--- Given information ---
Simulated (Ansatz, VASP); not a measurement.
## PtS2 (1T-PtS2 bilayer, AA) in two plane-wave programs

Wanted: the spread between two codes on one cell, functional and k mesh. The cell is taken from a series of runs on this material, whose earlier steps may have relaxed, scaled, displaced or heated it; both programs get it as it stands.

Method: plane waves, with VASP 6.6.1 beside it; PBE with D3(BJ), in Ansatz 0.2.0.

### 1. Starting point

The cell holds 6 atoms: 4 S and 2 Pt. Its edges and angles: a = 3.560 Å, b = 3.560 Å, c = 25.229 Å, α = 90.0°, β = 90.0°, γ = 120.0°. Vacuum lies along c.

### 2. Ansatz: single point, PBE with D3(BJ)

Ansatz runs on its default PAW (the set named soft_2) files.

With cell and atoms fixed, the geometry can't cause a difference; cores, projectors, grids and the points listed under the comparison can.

--- Work order ---
In this exercise, reproduce each line above exactly.

--- Answer box ---
Simulated (Ansatz, VASP); not a measurement.
## PtS2 (1T-PtS2 bilayer, AA) in two plane-wave programs

Wanted: the spread between two codes on one cell, functional and k mesh. The cell is taken from a series of runs on this material, whose earlier steps may have relaxed, scaled, displaced or heated it; both programs get it as it stands.

Method: plane waves, with VASP 6.6.1 beside it; PBE with D3(BJ), in Ansatz 0.2.0.

### 1. Starting point

The cell holds 6 atoms: 4 S and 2 Pt. Its edges and angles: a = 3.560 Å, b = 3.560 Å, c = 25.229 Å, α = 90.0°, β = 90.0°, γ = 120.0°. Vacuum lies along c.

### 2. Ansatz: single point, PBE with D3(BJ)

Ansatz runs on its default PAW (the set named soft_2) files.

With cell and atoms fixed, the geometry can't cause a difference; cores, projectors, grids and the points listed under the comparison can.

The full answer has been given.